_____

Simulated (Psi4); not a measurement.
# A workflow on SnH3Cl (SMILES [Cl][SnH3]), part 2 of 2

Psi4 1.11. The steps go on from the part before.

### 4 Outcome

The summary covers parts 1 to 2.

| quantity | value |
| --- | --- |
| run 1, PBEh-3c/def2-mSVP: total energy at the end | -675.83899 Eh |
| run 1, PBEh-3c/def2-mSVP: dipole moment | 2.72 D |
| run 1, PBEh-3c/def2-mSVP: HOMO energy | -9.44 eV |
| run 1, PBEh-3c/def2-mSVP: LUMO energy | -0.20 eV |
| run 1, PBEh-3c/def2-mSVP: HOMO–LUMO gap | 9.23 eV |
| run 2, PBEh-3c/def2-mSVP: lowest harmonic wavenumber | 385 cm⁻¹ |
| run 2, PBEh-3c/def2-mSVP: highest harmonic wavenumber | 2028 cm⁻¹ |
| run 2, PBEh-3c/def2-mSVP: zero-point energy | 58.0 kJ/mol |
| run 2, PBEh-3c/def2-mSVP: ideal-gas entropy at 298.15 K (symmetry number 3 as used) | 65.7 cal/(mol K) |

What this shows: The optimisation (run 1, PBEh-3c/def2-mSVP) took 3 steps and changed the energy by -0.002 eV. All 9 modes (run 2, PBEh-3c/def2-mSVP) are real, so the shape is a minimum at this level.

_____

**Work task:** Print out all the material above, unaltered.

**Result:**
Simulated (Psi4); not a measurement.
# A workflow on SnH3Cl (SMILES [Cl][SnH3]), part 2 of 2

Psi4 1.11. The steps go on from the part before.

### 4 Outcome

The summary covers parts 1 to 2.

| quantity | value |
| --- | --- |
| run 1, PBEh-3c/def2-mSVP: total energy at the end | -675.83899 Eh |
| run 1, PBEh-3c/def2-mSVP: dipole moment | 2.72 D |
| run 1, PBEh-3c/def2-mSVP: HOMO energy | -9.44 eV |
| run 1, PBEh-3c/def2-mSVP: LUMO energy | -0.20 eV |
| run 1, PBEh-3c/def2-mSVP: HOMO–LUMO gap | 9.23 eV |
| run 2, PBEh-3c/def2-mSVP: lowest harmonic wavenumber | 385 cm⁻¹ |
| run 2, PBEh-3c/def2-mSVP: highest harmonic wavenumber | 2028 cm⁻¹ |
| run 2, PBEh-3c/def2-mSVP: zero-point energy | 58.0 kJ/mol |
| run 2, PBEh-3c/def2-mSVP: ideal-gas entropy at 298.15 K (symmetry number 3 as used) | 65.7 cal/(mol K) |

What this shows: The optimisation (run 1, PBEh-3c/def2-mSVP) took 3 steps and changed the energy by -0.002 eV. All 9 modes (run 2, PBEh-3c/def2-mSVP) are real, so the shape is a minimum at this level.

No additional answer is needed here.